= Beginning of Section =

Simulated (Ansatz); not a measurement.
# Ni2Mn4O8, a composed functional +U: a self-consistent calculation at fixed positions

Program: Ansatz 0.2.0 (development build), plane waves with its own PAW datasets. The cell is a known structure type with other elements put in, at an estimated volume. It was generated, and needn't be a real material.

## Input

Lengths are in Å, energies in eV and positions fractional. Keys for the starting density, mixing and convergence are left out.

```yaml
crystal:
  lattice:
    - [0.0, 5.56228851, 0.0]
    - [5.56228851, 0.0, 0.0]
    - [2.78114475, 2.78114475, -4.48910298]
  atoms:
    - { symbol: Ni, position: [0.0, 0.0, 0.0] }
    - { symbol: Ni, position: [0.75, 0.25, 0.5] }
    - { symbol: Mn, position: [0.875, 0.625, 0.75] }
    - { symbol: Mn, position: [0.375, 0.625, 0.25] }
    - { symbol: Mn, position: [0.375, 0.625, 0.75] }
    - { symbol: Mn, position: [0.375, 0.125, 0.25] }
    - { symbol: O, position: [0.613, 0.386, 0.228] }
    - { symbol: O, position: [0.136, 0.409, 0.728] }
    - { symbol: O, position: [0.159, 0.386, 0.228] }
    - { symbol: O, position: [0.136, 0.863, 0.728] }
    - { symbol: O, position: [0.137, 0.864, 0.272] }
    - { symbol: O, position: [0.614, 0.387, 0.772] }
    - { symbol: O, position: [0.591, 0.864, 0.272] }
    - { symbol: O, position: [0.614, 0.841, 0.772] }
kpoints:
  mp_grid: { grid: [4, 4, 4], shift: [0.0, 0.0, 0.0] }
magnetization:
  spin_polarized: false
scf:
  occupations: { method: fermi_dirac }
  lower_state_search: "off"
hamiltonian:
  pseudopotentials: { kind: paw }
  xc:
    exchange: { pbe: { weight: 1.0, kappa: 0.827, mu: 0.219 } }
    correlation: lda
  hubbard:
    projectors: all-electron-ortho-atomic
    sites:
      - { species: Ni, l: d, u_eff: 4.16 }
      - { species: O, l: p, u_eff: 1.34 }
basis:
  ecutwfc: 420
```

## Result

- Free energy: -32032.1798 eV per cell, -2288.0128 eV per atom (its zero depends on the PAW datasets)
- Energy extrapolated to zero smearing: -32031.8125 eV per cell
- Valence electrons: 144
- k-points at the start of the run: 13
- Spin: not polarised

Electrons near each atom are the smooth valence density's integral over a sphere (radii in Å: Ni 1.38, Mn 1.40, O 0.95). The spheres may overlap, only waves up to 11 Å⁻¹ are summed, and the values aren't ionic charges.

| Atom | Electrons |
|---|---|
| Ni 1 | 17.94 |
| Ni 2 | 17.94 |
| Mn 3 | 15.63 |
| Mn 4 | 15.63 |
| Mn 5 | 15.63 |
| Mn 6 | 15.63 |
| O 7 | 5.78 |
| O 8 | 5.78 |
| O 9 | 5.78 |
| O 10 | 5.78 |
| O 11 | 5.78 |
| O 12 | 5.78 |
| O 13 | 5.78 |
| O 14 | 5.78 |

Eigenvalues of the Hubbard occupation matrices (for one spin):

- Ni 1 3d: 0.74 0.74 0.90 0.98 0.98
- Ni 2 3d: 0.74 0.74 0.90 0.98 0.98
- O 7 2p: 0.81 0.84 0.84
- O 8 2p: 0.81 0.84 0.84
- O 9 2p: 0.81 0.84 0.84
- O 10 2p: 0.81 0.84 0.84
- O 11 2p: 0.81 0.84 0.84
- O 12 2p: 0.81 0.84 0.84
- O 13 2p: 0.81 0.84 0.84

= End of Section =

- _Work instruction_
Starting with the line above that holds "1 | 17.94 |" and stopping with the line that holds "- Ni 1 3d: 0.74 0.74 0.90 0.98 0.98", reproduce each line exactly, omitting all other lines.

- _Task answer_
| Ni 1 | 17.94 |
| Ni 2 | 17.94 |
| Mn 3 | 15.63 |
| Mn 4 | 15.63 |
| Mn 5 | 15.63 |
| Mn 6 | 15.63 |
| O 7 | 5.78 |
| O 8 | 5.78 |
| O 9 | 5.78 |
| O 10 | 5.78 |
| O 11 | 5.78 |
| O 12 | 5.78 |
| O 13 | 5.78 |
| O 14 | 5.78 |

Eigenvalues of the Hubbard occupation matrices (for one spin):

- Ni 1 3d: 0.74 0.74 0.90 0.98 0.98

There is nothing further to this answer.